□ □ □ □

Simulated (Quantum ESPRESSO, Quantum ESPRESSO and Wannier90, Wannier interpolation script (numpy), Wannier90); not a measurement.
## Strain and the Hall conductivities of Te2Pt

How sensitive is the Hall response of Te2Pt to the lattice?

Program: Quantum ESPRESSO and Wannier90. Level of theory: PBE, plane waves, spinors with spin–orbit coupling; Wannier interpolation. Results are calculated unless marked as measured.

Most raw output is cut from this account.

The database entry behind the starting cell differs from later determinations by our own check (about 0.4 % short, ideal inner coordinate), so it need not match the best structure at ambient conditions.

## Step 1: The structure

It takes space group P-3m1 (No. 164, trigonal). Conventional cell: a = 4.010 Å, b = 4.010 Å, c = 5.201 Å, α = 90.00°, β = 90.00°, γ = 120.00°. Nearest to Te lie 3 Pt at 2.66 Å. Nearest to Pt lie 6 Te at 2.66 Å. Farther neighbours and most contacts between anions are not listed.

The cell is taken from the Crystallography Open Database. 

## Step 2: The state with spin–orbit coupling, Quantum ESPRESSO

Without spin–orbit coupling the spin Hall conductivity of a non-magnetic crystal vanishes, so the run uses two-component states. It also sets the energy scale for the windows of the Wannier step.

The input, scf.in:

□ □ □ □

Exercise: Working from the material above, retype exactly the lines from the one with "## Strain and" through the one with "Most raw output is cut from this account.", both included, and only those lines.

Response:
## Strain and the Hall conductivities of Te2Pt

How sensitive is the Hall response of Te2Pt to the lattice?

Program: Quantum ESPRESSO and Wannier90. Level of theory: PBE, plane waves, spinors with spin–orbit coupling; Wannier interpolation. Results are calculated unless marked as measured.

Most raw output is cut from this account.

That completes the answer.